● **Data supplied**
━━━━━━━━
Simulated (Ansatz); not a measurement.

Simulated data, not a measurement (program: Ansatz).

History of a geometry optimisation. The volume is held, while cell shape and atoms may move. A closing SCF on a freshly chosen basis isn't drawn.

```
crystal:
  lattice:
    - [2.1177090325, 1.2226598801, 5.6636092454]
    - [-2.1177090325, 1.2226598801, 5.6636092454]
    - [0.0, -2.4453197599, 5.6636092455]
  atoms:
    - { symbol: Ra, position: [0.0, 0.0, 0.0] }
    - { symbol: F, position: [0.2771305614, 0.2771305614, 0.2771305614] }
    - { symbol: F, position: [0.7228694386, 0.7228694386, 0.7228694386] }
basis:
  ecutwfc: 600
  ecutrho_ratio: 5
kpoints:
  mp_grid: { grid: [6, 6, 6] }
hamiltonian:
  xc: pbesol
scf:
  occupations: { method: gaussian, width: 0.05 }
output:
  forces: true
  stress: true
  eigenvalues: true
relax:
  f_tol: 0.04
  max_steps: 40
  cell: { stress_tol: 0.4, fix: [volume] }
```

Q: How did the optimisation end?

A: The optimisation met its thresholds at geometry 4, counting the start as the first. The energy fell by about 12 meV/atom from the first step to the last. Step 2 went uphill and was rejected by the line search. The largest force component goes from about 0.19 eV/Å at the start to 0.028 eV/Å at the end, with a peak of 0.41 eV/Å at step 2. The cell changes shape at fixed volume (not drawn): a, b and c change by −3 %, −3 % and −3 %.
━━━━━━━━

● **Requirement**
The answer must hold exactly the lines of the entries above, from the first line through the line that contains "Q: How did the optimisation end?", and no others.

● **Answer box**
Simulated (Ansatz); not a measurement.

Simulated data, not a measurement (program: Ansatz).

History of a geometry optimisation. The volume is held, while cell shape and atoms may move. A closing SCF on a freshly chosen basis isn't drawn.

```
crystal:
  lattice:
    - [2.1177090325, 1.2226598801, 5.6636092454]
    - [-2.1177090325, 1.2226598801, 5.6636092454]
    - [0.0, -2.4453197599, 5.6636092455]
  atoms:
    - { symbol: Ra, position: [0.0, 0.0, 0.0] }
    - { symbol: F, position: [0.2771305614, 0.2771305614, 0.2771305614] }
    - { symbol: F, position: [0.7228694386, 0.7228694386, 0.7228694386] }
basis:
  ecutwfc: 600
  ecutrho_ratio: 5
kpoints:
  mp_grid: { grid: [6, 6, 6] }
hamiltonian:
  xc: pbesol
scf:
  occupations: { method: gaussian, width: 0.05 }
output:
  forces: true
  stress: true
  eigenvalues: true
relax:
  f_tol: 0.04
  max_steps: 40
  cell: { stress_tol: 0.4, fix: [volume] }
```

Q: How did the optimisation end?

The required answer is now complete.